----- PROVIDED MATERIAL -----

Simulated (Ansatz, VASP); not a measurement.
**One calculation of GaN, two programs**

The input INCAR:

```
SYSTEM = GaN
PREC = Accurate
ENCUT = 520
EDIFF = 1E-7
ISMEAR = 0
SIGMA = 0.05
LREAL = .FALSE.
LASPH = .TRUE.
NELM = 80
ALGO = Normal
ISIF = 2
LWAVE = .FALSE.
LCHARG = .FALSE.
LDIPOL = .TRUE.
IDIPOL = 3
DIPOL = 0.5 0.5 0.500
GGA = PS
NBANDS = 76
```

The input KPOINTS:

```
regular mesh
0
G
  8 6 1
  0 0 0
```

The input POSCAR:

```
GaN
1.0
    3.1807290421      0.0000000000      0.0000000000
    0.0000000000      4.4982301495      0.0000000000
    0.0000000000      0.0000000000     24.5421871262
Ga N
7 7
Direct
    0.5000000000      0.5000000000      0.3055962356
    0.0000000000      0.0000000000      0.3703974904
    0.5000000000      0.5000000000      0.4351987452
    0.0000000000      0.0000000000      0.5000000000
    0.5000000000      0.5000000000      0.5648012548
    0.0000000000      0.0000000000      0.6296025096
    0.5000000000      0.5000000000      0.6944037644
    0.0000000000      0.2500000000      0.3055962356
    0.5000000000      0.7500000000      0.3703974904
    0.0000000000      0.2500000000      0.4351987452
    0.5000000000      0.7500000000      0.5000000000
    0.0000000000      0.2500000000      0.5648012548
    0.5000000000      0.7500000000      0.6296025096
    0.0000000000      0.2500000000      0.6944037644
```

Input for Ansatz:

-----

Every record here must be output exactly, word for word.

WRITTEN ANSWER>
Simulated (Ansatz, VASP); not a measurement.
**One calculation of GaN, two programs**

The input INCAR:

```
SYSTEM = GaN
PREC = Accurate
ENCUT = 520
EDIFF = 1E-7
ISMEAR = 0
SIGMA = 0.05
LREAL = .FALSE.
LASPH = .TRUE.
NELM = 80
ALGO = Normal
ISIF = 2
LWAVE = .FALSE.
LCHARG = .FALSE.
LDIPOL = .TRUE.
IDIPOL = 3
DIPOL = 0.5 0.5 0.500
GGA = PS
NBANDS = 76
```

The input KPOINTS:

```
regular mesh
0
G
  8 6 1
  0 0 0
```

The input POSCAR:

```
GaN
1.0
    3.1807290421      0.0000000000      0.0000000000
    0.0000000000      4.4982301495      0.0000000000
    0.0000000000      0.0000000000     24.5421871262
Ga N
7 7
Direct
    0.5000000000      0.5000000000      0.3055962356
    0.0000000000      0.0000000000      0.3703974904
    0.5000000000      0.5000000000      0.4351987452
    0.0000000000      0.0000000000      0.5000000000
    0.5000000000      0.5000000000      0.5648012548
    0.0000000000      0.0000000000      0.6296025096
    0.5000000000      0.5000000000      0.6944037644
    0.0000000000      0.2500000000      0.3055962356
    0.5000000000      0.7500000000      0.3703974904
    0.0000000000      0.2500000000      0.4351987452
    0.5000000000      0.7500000000      0.5000000000
    0.0000000000      0.2500000000      0.5648012548
    0.5000000000      0.7500000000      0.6296025096
    0.0000000000      0.2500000000      0.6944037644
```

Input for Ansatz:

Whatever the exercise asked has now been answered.